ASSIGNMENT: The response must consist of the lines below from the one with "The database entry" through the one with "## Step 1: The structure", exactly as they appear and with both ends kept.

DATASET ENTRIES:
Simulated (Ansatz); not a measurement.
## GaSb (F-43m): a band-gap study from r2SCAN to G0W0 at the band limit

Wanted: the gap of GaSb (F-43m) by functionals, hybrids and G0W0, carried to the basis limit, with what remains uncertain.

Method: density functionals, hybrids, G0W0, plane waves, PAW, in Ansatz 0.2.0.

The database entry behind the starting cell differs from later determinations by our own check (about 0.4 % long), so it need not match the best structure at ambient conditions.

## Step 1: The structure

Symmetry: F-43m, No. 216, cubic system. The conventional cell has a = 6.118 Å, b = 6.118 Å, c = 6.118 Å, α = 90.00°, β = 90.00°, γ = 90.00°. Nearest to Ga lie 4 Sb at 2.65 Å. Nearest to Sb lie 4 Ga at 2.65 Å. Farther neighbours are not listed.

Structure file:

YOUR SOLUTION:
The database entry behind the starting cell differs from later determinations by our own check (about 0.4 % long), so it need not match the best structure at ambient conditions.

## Step 1: The structure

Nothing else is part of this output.